**Listed records:**
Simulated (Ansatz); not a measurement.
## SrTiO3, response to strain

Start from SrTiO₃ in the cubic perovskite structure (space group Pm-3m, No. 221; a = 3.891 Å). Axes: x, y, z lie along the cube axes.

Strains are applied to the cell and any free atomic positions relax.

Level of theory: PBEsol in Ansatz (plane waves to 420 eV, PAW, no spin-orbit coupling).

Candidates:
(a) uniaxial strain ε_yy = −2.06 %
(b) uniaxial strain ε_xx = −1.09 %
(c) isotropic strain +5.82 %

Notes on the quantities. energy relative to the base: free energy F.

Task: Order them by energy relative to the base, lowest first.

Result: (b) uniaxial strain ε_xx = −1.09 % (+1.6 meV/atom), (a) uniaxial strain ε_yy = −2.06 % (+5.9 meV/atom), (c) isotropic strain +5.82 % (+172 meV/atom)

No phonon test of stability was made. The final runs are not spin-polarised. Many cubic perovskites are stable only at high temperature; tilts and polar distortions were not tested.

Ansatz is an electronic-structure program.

**Task item:**
Your task is to transcribe each record faithfully and in full.

**Response box:**
Simulated (Ansatz); not a measurement.
## SrTiO3, response to strain

Start from SrTiO₃ in the cubic perovskite structure (space group Pm-3m, No. 221; a = 3.891 Å). Axes: x, y, z lie along the cube axes.

Strains are applied to the cell and any free atomic positions relax.

Level of theory: PBEsol in Ansatz (plane waves to 420 eV, PAW, no spin-orbit coupling).

Candidates:
(a) uniaxial strain ε_yy = −2.06 %
(b) uniaxial strain ε_xx = −1.09 %
(c) isotropic strain +5.82 %

Notes on the quantities. energy relative to the base: free energy F.

Task: Order them by energy relative to the base, lowest first.

Result: (b) uniaxial strain ε_xx = −1.09 % (+1.6 meV/atom), (a) uniaxial strain ε_yy = −2.06 % (+5.9 meV/atom), (c) isotropic strain +5.82 % (+172 meV/atom)

No phonon test of stability was made. The final runs are not spin-polarised. Many cubic perovskites are stable only at high temperature; tilts and polar distortions were not tested.

Ansatz is an electronic-structure program.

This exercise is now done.